◆ RECORDS PROVIDED ◆
· · · ·

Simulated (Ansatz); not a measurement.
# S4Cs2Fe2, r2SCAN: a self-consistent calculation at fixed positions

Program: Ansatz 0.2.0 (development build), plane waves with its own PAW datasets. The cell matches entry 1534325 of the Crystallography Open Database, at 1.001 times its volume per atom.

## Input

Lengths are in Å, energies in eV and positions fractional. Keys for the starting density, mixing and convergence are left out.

· · · ·

◆ WORK ITEM ◆
Produce the lines from the top of the listing through the "# S4Cs2Fe2, r2SCAN: a" line exactly as they appear, with no additional output.

◆ RESPONSE AREA ◆
Simulated (Ansatz); not a measurement.
# S4Cs2Fe2, r2SCAN: a self-consistent calculation at fixed positions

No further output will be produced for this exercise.